**ACTION ITEM:** Copy out the data so that nothing differs from the original.

**INFORMATION:**
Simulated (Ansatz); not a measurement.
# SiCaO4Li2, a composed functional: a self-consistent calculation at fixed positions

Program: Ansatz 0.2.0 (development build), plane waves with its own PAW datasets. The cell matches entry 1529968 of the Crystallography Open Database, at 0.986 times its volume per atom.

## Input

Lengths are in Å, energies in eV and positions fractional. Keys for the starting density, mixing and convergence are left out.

**TASK SOLUTION:**
Simulated (Ansatz); not a measurement.
# SiCaO4Li2, a composed functional: a self-consistent calculation at fixed positions

Program: Ansatz 0.2.0 (development build), plane waves with its own PAW datasets. The cell matches entry 1529968 of the Crystallography Open Database, at 0.986 times its volume per atom.

## Input

Lengths are in Å, energies in eV and positions fractional. Keys for the starting density, mixing and convergence are left out.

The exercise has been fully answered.